▶ _WORK INSTRUCTION_
Read the entries that follow and give each one again precisely.

▶ _EXTRACTED MATERIAL_
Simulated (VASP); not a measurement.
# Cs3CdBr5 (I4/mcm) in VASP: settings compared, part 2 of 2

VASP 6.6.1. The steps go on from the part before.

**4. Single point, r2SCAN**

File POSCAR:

▶ _ANSWER AREA_
Simulated (VASP); not a measurement.
# Cs3CdBr5 (I4/mcm) in VASP: settings compared, part 2 of 2

VASP 6.6.1. The steps go on from the part before.

**4. Single point, r2SCAN**

File POSCAR:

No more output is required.